> **Stored data**
☆ ☆ ☆

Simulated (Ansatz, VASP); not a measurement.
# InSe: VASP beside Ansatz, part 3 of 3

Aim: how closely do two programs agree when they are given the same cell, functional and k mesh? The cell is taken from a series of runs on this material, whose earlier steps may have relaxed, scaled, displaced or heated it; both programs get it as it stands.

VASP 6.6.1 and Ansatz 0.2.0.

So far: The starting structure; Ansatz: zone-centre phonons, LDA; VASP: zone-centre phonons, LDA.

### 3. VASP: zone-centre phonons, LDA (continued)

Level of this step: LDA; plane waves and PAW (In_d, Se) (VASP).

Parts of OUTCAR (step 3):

☆ ☆ ☆

> **Action item**
Exact transcription of the records is all that is wanted.

> **Written response**
Simulated (Ansatz, VASP); not a measurement.
# InSe: VASP beside Ansatz, part 3 of 3

Aim: how closely do two programs agree when they are given the same cell, functional and k mesh? The cell is taken from a series of runs on this material, whose earlier steps may have relaxed, scaled, displaced or heated it; both programs get it as it stands.

VASP 6.6.1 and Ansatz 0.2.0.

So far: The starting structure; Ansatz: zone-centre phonons, LDA; VASP: zone-centre phonons, LDA.

### 3. VASP: zone-centre phonons, LDA (continued)

Level of this step: LDA; plane waves and PAW (In_d, Se) (VASP).

Parts of OUTCAR (step 3):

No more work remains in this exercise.